> Exercise: For the entries below, repeat exactly each line starting with the one that contains "335.9 | ___ | 840 |" and going on through the one that contains "- superheat 18", and no others.

> Data to examine:
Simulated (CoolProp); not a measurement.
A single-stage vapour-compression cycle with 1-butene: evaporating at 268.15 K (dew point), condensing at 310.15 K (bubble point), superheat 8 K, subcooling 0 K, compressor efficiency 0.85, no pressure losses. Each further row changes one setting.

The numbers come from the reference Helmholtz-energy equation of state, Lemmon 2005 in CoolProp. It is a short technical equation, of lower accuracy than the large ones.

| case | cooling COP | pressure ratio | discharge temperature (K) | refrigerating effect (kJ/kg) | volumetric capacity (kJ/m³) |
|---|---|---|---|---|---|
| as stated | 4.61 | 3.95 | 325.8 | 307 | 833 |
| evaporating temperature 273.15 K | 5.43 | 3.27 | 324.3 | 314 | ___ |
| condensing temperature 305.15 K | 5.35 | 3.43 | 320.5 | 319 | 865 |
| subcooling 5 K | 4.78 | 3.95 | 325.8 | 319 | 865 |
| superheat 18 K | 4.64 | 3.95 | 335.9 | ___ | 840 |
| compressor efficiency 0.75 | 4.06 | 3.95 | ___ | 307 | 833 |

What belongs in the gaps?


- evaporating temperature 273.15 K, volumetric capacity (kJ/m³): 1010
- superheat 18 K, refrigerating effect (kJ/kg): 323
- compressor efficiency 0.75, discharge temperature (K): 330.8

> Result:
| superheat 18 K | 4.64 | 3.95 | 335.9 | ___ | 840 |
| compressor efficiency 0.75 | 4.06 | 3.95 | ___ | 307 | 833 |

What belongs in the gaps?


- evaporating temperature 273.15 K, volumetric capacity (kJ/m³): 1010
- superheat 18 K, refrigerating effect (kJ/kg): 323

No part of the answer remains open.